Begin at the line below that has "Shared settings, as" and stop after the line that has "The spread over". Please restate only those lines, word for word.

-.-.-

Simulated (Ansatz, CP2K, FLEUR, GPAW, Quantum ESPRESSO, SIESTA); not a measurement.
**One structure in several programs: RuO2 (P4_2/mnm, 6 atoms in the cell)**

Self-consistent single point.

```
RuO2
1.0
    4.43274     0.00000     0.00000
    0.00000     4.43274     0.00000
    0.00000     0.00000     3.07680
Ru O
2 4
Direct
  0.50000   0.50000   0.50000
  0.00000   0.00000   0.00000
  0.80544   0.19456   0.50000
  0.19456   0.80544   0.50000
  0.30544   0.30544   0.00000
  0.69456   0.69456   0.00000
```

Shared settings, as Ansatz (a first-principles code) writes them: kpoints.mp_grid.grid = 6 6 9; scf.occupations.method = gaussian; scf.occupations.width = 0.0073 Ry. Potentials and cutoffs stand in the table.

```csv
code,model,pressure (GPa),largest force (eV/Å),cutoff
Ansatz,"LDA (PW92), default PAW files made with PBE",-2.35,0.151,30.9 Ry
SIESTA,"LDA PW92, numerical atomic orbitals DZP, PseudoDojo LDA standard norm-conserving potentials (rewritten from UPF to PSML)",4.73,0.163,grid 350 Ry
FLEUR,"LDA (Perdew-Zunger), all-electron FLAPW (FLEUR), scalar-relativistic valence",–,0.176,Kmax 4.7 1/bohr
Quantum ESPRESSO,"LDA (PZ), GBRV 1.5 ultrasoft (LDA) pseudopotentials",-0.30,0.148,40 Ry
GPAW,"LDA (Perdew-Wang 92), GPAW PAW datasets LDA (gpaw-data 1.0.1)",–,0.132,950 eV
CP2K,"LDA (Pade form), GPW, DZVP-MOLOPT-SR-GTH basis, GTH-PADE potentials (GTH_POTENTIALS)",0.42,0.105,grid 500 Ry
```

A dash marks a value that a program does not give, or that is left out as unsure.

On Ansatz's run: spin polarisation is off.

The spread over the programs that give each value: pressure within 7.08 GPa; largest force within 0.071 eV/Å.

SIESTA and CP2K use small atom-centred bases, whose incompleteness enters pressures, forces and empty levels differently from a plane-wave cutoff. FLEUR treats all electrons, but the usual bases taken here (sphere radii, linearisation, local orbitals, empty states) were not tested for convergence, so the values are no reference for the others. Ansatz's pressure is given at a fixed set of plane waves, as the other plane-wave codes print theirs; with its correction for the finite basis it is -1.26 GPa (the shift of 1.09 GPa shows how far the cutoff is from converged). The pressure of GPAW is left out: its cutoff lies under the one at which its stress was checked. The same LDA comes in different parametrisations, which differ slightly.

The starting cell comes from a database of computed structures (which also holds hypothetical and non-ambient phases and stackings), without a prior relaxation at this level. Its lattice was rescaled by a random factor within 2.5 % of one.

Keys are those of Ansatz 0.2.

-.-.-

- Answer box
Shared settings, as Ansatz (a first-principles code) writes them: kpoints.mp_grid.grid = 6 6 9; scf.occupations.method = gaussian; scf.occupations.width = 0.0073 Ry. Potentials and cutoffs stand in the table.

```csv
code,model,pressure (GPa),largest force (eV/Å),cutoff
Ansatz,"LDA (PW92), default PAW files made with PBE",-2.35,0.151,30.9 Ry
SIESTA,"LDA PW92, numerical atomic orbitals DZP, PseudoDojo LDA standard norm-conserving potentials (rewritten from UPF to PSML)",4.73,0.163,grid 350 Ry
FLEUR,"LDA (Perdew-Zunger), all-electron FLAPW (FLEUR), scalar-relativistic valence",–,0.176,Kmax 4.7 1/bohr
Quantum ESPRESSO,"LDA (PZ), GBRV 1.5 ultrasoft (LDA) pseudopotentials",-0.30,0.148,40 Ry
GPAW,"LDA (Perdew-Wang 92), GPAW PAW datasets LDA (gpaw-data 1.0.1)",–,0.132,950 eV
CP2K,"LDA (Pade form), GPW, DZVP-MOLOPT-SR-GTH basis, GTH-PADE potentials (GTH_POTENTIALS)",0.42,0.105,grid 500 Ry
```

A dash marks a value that a program does not give, or that is left out as unsure.

On Ansatz's run: spin polarisation is off.

The spread over the programs that give each value: pressure within 7.08 GPa; largest force within 0.071 eV/Å.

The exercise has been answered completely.